• Requirement:
Restate the records that follow. Every word must match.

• Data supplied:
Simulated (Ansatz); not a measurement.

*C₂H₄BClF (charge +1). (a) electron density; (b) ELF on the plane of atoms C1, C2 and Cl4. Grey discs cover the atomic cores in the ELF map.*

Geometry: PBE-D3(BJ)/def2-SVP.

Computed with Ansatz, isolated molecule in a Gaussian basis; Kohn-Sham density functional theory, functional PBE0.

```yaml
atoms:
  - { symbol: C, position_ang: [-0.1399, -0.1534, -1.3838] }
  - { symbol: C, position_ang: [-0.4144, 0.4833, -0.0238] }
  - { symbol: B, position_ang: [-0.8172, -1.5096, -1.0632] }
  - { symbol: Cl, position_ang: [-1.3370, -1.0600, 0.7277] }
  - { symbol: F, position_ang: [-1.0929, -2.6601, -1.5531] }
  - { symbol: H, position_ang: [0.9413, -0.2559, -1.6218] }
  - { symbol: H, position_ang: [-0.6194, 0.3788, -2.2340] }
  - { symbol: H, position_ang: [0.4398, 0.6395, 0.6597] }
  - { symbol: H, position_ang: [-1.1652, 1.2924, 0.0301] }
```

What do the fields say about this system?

• Answer section:
Simulated (Ansatz); not a measurement.

*C₂H₄BClF (charge +1). (a) electron density; (b) ELF on the plane of atoms C1, C2 and Cl4. Grey discs cover the atomic cores in the ELF map.*

Geometry: PBE-D3(BJ)/def2-SVP.

Computed with Ansatz, isolated molecule in a Gaussian basis; Kohn-Sham density functional theory, functional PBE0.

```yaml
atoms:
  - { symbol: C, position_ang: [-0.1399, -0.1534, -1.3838] }
  - { symbol: C, position_ang: [-0.4144, 0.4833, -0.0238] }
  - { symbol: B, position_ang: [-0.8172, -1.5096, -1.0632] }
  - { symbol: Cl, position_ang: [-1.3370, -1.0600, 0.7277] }
  - { symbol: F, position_ang: [-1.0929, -2.6601, -1.5531] }
  - { symbol: H, position_ang: [0.9413, -0.2559, -1.6218] }
  - { symbol: H, position_ang: [-0.6194, 0.3788, -2.2340] }
  - { symbol: H, position_ang: [0.4398, 0.6395, 0.6597] }
  - { symbol: H, position_ang: [-1.1652, 1.2924, 0.0301] }
```

What do the fields say about this system?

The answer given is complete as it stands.